(BRIEF):
Below are the records; output them exactly from the first line through the line with "Supercell of 36", stopping there.

(DATA TO EXAMINE):
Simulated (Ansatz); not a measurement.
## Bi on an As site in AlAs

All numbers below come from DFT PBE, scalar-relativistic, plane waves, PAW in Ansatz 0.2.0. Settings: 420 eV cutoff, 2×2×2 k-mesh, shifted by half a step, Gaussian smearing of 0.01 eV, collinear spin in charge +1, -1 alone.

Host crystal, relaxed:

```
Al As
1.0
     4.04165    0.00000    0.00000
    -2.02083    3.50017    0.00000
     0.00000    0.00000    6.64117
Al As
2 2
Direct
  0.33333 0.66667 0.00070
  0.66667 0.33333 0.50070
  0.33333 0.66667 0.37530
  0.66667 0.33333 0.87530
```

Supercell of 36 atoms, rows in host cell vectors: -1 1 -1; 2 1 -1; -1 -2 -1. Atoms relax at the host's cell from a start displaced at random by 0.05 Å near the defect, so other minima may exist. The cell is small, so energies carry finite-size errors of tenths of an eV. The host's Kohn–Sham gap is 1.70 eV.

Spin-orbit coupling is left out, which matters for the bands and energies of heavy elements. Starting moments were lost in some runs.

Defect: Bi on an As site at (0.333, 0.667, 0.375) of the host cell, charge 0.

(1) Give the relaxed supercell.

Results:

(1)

(EXERCISE RESULT):
Simulated (Ansatz); not a measurement.
## Bi on an As site in AlAs

All numbers below come from DFT PBE, scalar-relativistic, plane waves, PAW in Ansatz 0.2.0. Settings: 420 eV cutoff, 2×2×2 k-mesh, shifted by half a step, Gaussian smearing of 0.01 eV, collinear spin in charge +1, -1 alone.

Host crystal, relaxed:

```
Al As
1.0
     4.04165    0.00000    0.00000
    -2.02083    3.50017    0.00000
     0.00000    0.00000    6.64117
Al As
2 2
Direct
  0.33333 0.66667 0.00070
  0.66667 0.33333 0.50070
  0.33333 0.66667 0.37530
  0.66667 0.33333 0.87530
```

Supercell of 36 atoms, rows in host cell vectors: -1 1 -1; 2 1 -1; -1 -2 -1. Atoms relax at the host's cell from a start displaced at random by 0.05 Å near the defect, so other minima may exist. The cell is small, so energies carry finite-size errors of tenths of an eV. The host's Kohn–Sham gap is 1.70 eV.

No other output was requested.